Action item:
Once you have read the listing, write it all out exactly.

Dataset entries:
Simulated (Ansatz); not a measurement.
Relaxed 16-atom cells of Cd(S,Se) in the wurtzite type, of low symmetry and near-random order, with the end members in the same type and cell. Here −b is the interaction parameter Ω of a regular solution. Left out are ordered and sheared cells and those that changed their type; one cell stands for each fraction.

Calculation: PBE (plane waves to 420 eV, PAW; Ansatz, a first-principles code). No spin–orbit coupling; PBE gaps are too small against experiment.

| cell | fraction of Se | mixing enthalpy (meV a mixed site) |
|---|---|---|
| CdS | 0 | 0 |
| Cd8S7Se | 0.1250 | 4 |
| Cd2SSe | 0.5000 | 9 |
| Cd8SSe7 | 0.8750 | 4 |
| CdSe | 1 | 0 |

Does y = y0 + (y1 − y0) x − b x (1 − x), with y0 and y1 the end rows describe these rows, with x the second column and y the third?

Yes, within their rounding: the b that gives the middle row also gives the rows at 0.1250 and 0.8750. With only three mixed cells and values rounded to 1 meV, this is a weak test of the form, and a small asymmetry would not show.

Exercise result:
Simulated (Ansatz); not a measurement.
Relaxed 16-atom cells of Cd(S,Se) in the wurtzite type, of low symmetry and near-random order, with the end members in the same type and cell. Here −b is the interaction parameter Ω of a regular solution. Left out are ordered and sheared cells and those that changed their type; one cell stands for each fraction.

Calculation: PBE (plane waves to 420 eV, PAW; Ansatz, a first-principles code). No spin–orbit coupling; PBE gaps are too small against experiment.

| cell | fraction of Se | mixing enthalpy (meV a mixed site) |
|---|---|---|
| CdS | 0 | 0 |
| Cd8S7Se | 0.1250 | 4 |
| Cd2SSe | 0.5000 | 9 |
| Cd8SSe7 | 0.8750 | 4 |
| CdSe | 1 | 0 |

Does y = y0 + (y1 − y0) x − b x (1 − x), with y0 and y1 the end rows describe these rows, with x the second column and y the third?

Yes, within their rounding: the b that gives the middle row also gives the rows at 0.1250 and 0.8750. With only three mixed cells and values rounded to 1 meV, this is a weak test of the form, and a small asymmetry would not show.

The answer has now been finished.